**ACTIVITY**
Only an exact, complete copy of the listing will serve as the answer.

**LISTED ENTRIES**
>>

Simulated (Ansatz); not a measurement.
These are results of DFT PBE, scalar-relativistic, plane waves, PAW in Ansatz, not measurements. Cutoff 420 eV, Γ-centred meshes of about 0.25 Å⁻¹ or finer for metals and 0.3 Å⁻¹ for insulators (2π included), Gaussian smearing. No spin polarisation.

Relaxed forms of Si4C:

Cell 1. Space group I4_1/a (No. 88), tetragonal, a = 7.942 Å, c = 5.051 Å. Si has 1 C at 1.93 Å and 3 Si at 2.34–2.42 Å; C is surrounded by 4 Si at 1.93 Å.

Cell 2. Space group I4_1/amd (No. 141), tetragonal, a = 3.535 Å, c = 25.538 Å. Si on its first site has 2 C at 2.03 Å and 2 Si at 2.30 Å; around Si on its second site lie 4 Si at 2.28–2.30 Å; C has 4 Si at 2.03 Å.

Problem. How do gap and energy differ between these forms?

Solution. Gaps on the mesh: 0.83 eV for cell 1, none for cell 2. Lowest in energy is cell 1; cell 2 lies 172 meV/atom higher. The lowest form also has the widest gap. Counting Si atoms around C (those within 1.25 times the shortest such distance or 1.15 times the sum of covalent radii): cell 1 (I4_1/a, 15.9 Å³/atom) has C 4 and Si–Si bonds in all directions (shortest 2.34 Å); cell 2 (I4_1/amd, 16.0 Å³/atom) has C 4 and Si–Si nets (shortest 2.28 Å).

<<

**EXERCISE ANSWER**
Simulated (Ansatz); not a measurement.
These are results of DFT PBE, scalar-relativistic, plane waves, PAW in Ansatz, not measurements. Cutoff 420 eV, Γ-centred meshes of about 0.25 Å⁻¹ or finer for metals and 0.3 Å⁻¹ for insulators (2π included), Gaussian smearing. No spin polarisation.

Relaxed forms of Si4C:

Cell 1. Space group I4_1/a (No. 88), tetragonal, a = 7.942 Å, c = 5.051 Å. Si has 1 C at 1.93 Å and 3 Si at 2.34–2.42 Å; C is surrounded by 4 Si at 1.93 Å.

Cell 2. Space group I4_1/amd (No. 141), tetragonal, a = 3.535 Å, c = 25.538 Å. Si on its first site has 2 C at 2.03 Å and 2 Si at 2.30 Å; around Si on its second site lie 4 Si at 2.28–2.30 Å; C has 4 Si at 2.03 Å.

Problem. How do gap and energy differ between these forms?

Solution. Gaps on the mesh: 0.83 eV for cell 1, none for cell 2. Lowest in energy is cell 1; cell 2 lies 172 meV/atom higher. The lowest form also has the widest gap. Counting Si atoms around C (those within 1.25 times the shortest such distance or 1.15 times the sum of covalent radii): cell 1 (I4_1/a, 15.9 Å³/atom) has C 4 and Si–Si bonds in all directions (shortest 2.34 Å); cell 2 (I4_1/amd, 16.0 Å³/atom) has C 4 and Si–Si nets (shortest 2.28 Å).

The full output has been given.